* * * * *

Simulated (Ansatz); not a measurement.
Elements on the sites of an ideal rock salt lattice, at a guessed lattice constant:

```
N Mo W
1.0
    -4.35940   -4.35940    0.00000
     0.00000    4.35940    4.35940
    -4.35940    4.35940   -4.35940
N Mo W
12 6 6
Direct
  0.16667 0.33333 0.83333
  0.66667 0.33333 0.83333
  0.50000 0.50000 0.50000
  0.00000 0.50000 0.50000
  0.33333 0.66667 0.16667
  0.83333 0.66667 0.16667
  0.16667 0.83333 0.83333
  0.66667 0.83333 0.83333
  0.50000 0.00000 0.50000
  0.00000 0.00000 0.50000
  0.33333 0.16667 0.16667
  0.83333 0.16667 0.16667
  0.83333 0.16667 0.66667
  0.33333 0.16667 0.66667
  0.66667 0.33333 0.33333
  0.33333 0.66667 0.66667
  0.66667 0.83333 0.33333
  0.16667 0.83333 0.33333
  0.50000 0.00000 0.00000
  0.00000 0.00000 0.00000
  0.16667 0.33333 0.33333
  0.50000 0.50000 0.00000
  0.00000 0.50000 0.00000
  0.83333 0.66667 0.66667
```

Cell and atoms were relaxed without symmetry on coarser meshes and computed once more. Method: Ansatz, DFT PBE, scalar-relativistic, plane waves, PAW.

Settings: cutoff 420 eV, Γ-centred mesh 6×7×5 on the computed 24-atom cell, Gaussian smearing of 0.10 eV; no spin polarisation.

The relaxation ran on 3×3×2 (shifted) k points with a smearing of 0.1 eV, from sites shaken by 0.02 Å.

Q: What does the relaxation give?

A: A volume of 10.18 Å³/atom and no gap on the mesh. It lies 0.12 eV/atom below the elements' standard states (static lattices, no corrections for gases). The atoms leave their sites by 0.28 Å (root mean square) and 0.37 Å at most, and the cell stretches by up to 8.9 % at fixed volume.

* * * * *

* **Work item**
Starting at the first line of the material above, reproduce each line exactly up to and including the line with "Q: What does the relaxation give?".

* **Worked solution**
Simulated (Ansatz); not a measurement.
Elements on the sites of an ideal rock salt lattice, at a guessed lattice constant:

```
N Mo W
1.0
    -4.35940   -4.35940    0.00000
     0.00000    4.35940    4.35940
    -4.35940    4.35940   -4.35940
N Mo W
12 6 6
Direct
  0.16667 0.33333 0.83333
  0.66667 0.33333 0.83333
  0.50000 0.50000 0.50000
  0.00000 0.50000 0.50000
  0.33333 0.66667 0.16667
  0.83333 0.66667 0.16667
  0.16667 0.83333 0.83333
  0.66667 0.83333 0.83333
  0.50000 0.00000 0.50000
  0.00000 0.00000 0.50000
  0.33333 0.16667 0.16667
  0.83333 0.16667 0.16667
  0.83333 0.16667 0.66667
  0.33333 0.16667 0.66667
  0.66667 0.33333 0.33333
  0.33333 0.66667 0.66667
  0.66667 0.83333 0.33333
  0.16667 0.83333 0.33333
  0.50000 0.00000 0.00000
  0.00000 0.00000 0.00000
  0.16667 0.33333 0.33333
  0.50000 0.50000 0.00000
  0.00000 0.50000 0.00000
  0.83333 0.66667 0.66667
```

Cell and atoms were relaxed without symmetry on coarser meshes and computed once more. Method: Ansatz, DFT PBE, scalar-relativistic, plane waves, PAW.

Settings: cutoff 420 eV, Γ-centred mesh 6×7×5 on the computed 24-atom cell, Gaussian smearing of 0.10 eV; no spin polarisation.

The relaxation ran on 3×3×2 (shifted) k points with a smearing of 0.1 eV, from sites shaken by 0.02 Å.

Q: What does the relaxation give?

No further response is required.